● INFORMATION SUPPLIED:
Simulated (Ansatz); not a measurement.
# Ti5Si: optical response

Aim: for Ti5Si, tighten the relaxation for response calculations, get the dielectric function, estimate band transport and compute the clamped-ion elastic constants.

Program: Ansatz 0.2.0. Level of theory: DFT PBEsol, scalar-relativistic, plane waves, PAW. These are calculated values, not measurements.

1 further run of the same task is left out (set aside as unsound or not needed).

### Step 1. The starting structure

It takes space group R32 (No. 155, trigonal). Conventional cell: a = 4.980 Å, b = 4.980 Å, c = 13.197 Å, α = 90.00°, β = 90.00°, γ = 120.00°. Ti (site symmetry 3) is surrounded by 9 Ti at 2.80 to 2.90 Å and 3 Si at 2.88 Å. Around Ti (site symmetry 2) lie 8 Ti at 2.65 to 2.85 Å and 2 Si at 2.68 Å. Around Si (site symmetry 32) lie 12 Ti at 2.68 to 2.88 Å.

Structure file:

● WORK REQUEST: Would you output, from the records above, exactly the run of lines that starts at the line containing "### Step 1. The starting structure" and ends at the line containing "It takes space", and only that run?

● REPLY:
### Step 1. The starting structure

It takes space group R32 (No. 155, trigonal). Conventional cell: a = 4.980 Å, b = 4.980 Å, c = 13.197 Å, α = 90.00°, β = 90.00°, γ = 120.00°. Ti (site symmetry 3) is surrounded by 9 Ti at 2.80 to 2.90 Å and 3 Si at 2.88 Å. Around Ti (site symmetry 2) lie 8 Ti at 2.65 to 2.85 Å and 2 Si at 2.68 Å. Around Si (site symmetry 32) lie 12 Ti at 2.68 to 2.88 Å.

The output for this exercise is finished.